**Brief:**
Reproduce the records exactly through the line with "SMILES with atom".

Entries shown section start

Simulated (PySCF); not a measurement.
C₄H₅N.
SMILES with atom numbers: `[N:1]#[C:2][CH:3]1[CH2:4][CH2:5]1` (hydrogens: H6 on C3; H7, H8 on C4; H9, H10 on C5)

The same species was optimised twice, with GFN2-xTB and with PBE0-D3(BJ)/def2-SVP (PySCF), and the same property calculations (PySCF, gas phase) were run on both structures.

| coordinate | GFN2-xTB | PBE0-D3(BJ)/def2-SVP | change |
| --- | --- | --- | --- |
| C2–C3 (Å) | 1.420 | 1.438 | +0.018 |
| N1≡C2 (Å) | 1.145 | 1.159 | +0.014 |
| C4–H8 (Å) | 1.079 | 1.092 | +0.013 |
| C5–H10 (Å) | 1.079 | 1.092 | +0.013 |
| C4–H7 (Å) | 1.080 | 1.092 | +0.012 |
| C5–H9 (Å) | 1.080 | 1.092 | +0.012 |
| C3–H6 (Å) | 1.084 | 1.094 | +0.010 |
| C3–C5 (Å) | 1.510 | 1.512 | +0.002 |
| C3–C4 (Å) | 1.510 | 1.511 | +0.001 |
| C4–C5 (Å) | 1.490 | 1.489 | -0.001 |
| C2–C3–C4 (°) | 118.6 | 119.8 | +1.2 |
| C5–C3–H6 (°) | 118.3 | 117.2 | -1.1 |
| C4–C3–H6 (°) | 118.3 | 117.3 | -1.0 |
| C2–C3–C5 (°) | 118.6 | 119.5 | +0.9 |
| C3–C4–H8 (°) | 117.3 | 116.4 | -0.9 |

Entries shown section end

**Written solution:**
Simulated (PySCF); not a measurement.
C₄H₅N.
SMILES with atom numbers: `[N:1]#[C:2][CH:3]1[CH2:4][CH2:5]1` (hydrogens: H6 on C3; H7, H8 on C4; H9, H10 on C5)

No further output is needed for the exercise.